__Work order__
Reproduce exactly, and only, the lines running from the start of the entries below to the line containing "The energy falls".

(Data shown)
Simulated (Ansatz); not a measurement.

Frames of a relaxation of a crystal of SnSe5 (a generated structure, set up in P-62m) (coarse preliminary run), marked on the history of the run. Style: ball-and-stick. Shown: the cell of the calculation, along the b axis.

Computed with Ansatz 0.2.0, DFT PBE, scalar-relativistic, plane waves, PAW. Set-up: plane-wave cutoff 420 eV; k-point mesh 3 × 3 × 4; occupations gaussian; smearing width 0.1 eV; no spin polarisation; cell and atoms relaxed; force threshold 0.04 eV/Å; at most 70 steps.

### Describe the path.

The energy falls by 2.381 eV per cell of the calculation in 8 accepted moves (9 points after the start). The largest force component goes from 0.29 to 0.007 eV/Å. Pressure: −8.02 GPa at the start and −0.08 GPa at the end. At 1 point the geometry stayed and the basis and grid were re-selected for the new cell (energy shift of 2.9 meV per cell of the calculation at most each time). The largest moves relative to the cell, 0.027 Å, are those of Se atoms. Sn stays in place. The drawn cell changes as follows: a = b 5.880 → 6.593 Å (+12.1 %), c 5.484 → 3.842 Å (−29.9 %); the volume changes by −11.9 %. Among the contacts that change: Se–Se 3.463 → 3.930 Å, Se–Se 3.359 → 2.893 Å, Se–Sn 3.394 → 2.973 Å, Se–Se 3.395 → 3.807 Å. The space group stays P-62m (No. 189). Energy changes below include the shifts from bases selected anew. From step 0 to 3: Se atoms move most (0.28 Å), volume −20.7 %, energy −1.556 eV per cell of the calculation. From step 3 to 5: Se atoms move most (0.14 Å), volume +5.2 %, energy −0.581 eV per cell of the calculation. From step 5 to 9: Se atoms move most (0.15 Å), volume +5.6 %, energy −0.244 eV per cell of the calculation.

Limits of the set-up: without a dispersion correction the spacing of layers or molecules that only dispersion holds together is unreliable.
(End Data shown)

__Task answer__
Simulated (Ansatz); not a measurement.

Frames of a relaxation of a crystal of SnSe5 (a generated structure, set up in P-62m) (coarse preliminary run), marked on the history of the run. Style: ball-and-stick. Shown: the cell of the calculation, along the b axis.

Computed with Ansatz 0.2.0, DFT PBE, scalar-relativistic, plane waves, PAW. Set-up: plane-wave cutoff 420 eV; k-point mesh 3 × 3 × 4; occupations gaussian; smearing width 0.1 eV; no spin polarisation; cell and atoms relaxed; force threshold 0.04 eV/Å; at most 70 steps.

### Describe the path.

The energy falls by 2.381 eV per cell of the calculation in 8 accepted moves (9 points after the start). The largest force component goes from 0.29 to 0.007 eV/Å. Pressure: −8.02 GPa at the start and −0.08 GPa at the end. At 1 point the geometry stayed and the basis and grid were re-selected for the new cell (energy shift of 2.9 meV per cell of the calculation at most each time). The largest moves relative to the cell, 0.027 Å, are those of Se atoms. Sn stays in place. The drawn cell changes as follows: a = b 5.880 → 6.593 Å (+12.1 %), c 5.484 → 3.842 Å (−29.9 %); the volume changes by −11.9 %. Among the contacts that change: Se–Se 3.463 → 3.930 Å, Se–Se 3.359 → 2.893 Å, Se–Sn 3.394 → 2.973 Å, Se–Se 3.395 → 3.807 Å. The space group stays P-62m (No. 189). Energy changes below include the shifts from bases selected anew. From step 0 to 3: Se atoms move most (0.28 Å), volume −20.7 %, energy −1.556 eV per cell of the calculation. From step 3 to 5: Se atoms move most (0.14 Å), volume +5.2 %, energy −0.581 eV per cell of the calculation. From step 5 to 9: Se atoms move most (0.15 Å), volume +5.6 %, energy −0.244 eV per cell of the calculation.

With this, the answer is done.